BRIEF: In the reply, include exactly the lines of the entries below from the first to the line with "Answer: Closest SCS-MP2/def2-TZVPP", that line included.

───── INFORMATION GIVEN ─────

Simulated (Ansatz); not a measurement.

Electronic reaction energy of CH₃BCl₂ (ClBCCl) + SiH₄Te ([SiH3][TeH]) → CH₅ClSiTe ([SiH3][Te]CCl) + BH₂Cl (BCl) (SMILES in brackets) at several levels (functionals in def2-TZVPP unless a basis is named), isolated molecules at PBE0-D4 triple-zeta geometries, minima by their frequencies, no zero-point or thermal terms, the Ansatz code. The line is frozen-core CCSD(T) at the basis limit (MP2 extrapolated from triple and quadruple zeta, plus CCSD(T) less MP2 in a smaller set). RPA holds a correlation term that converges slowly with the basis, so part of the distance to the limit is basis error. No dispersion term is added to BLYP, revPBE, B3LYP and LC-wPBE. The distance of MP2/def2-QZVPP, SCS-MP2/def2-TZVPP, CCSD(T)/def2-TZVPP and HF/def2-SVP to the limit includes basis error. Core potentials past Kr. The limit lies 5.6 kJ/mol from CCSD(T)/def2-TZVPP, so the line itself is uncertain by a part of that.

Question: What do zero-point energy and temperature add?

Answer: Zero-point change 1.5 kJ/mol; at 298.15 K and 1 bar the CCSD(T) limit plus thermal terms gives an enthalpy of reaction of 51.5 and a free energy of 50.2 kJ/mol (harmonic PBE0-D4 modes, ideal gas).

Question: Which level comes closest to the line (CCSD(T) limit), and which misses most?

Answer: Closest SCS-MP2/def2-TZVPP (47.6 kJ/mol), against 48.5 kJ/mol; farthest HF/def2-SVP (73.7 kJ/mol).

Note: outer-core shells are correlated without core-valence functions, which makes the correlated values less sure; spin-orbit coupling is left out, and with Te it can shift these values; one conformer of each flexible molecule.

─────

EXERCISE RESPONSE:
Simulated (Ansatz); not a measurement.

Electronic reaction energy of CH₃BCl₂ (ClBCCl) + SiH₄Te ([SiH3][TeH]) → CH₅ClSiTe ([SiH3][Te]CCl) + BH₂Cl (BCl) (SMILES in brackets) at several levels (functionals in def2-TZVPP unless a basis is named), isolated molecules at PBE0-D4 triple-zeta geometries, minima by their frequencies, no zero-point or thermal terms, the Ansatz code. The line is frozen-core CCSD(T) at the basis limit (MP2 extrapolated from triple and quadruple zeta, plus CCSD(T) less MP2 in a smaller set). RPA holds a correlation term that converges slowly with the basis, so part of the distance to the limit is basis error. No dispersion term is added to BLYP, revPBE, B3LYP and LC-wPBE. The distance of MP2/def2-QZVPP, SCS-MP2/def2-TZVPP, CCSD(T)/def2-TZVPP and HF/def2-SVP to the limit includes basis error. Core potentials past Kr. The limit lies 5.6 kJ/mol from CCSD(T)/def2-TZVPP, so the line itself is uncertain by a part of that.

Question: What do zero-point energy and temperature add?

Answer: Zero-point change 1.5 kJ/mol; at 298.15 K and 1 bar the CCSD(T) limit plus thermal terms gives an enthalpy of reaction of 51.5 and a free energy of 50.2 kJ/mol (harmonic PBE0-D4 modes, ideal gas).

Question: Which level comes closest to the line (CCSD(T) limit), and which misses most?

Answer: Closest SCS-MP2/def2-TZVPP (47.6 kJ/mol), against 48.5 kJ/mol; farthest HF/def2-SVP (73.7 kJ/mol).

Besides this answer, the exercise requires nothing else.